-- Required action --
Please restate the material below word for word, from the first line through the one that contains "Lengths are in", inclusive.

** Provided material follows **
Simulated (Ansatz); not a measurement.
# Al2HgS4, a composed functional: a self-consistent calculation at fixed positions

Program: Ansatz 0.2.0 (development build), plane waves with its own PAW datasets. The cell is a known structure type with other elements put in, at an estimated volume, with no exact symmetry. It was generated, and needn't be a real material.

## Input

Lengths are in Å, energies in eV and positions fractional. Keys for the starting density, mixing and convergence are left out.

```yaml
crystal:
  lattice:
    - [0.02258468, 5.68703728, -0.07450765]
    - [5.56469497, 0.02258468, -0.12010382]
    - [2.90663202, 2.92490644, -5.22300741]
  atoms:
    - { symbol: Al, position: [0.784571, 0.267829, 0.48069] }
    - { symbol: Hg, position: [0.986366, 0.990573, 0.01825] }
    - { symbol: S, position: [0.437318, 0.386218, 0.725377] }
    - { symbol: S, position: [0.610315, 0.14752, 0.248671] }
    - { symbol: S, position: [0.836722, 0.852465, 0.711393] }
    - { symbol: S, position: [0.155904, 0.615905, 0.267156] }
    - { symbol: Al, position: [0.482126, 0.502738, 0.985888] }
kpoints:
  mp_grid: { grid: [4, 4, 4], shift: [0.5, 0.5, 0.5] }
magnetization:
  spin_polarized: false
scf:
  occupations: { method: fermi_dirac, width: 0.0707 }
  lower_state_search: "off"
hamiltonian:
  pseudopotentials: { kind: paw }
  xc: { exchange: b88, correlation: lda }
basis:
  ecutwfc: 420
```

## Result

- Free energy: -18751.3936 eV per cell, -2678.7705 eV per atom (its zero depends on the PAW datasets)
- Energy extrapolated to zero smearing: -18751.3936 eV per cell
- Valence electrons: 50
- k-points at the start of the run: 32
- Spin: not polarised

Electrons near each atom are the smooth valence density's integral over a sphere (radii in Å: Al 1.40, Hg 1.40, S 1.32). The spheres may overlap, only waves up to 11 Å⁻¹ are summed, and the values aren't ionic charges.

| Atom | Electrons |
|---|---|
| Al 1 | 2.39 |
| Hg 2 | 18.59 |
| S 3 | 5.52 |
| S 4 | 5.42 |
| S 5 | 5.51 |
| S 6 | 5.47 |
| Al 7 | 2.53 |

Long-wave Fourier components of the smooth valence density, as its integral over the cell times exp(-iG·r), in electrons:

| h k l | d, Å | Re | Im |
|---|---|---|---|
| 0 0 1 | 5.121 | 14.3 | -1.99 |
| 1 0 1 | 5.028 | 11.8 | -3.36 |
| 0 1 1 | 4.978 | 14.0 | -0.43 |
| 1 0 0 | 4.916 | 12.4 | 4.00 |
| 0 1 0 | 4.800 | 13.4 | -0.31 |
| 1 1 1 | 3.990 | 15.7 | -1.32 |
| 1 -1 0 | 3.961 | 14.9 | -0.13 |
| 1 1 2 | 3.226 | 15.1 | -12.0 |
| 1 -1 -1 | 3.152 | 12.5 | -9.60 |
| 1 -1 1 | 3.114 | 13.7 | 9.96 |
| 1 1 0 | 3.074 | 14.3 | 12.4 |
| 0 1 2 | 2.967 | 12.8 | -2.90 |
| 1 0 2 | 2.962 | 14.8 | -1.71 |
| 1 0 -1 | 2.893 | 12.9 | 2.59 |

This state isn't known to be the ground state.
** End of Provided material **

-- Exercise output --
Simulated (Ansatz); not a measurement.
# Al2HgS4, a composed functional: a self-consistent calculation at fixed positions

Program: Ansatz 0.2.0 (development build), plane waves with its own PAW datasets. The cell is a known structure type with other elements put in, at an estimated volume, with no exact symmetry. It was generated, and needn't be a real material.

## Input

Lengths are in Å, energies in eV and positions fractional. Keys for the starting density, mixing and convergence are left out.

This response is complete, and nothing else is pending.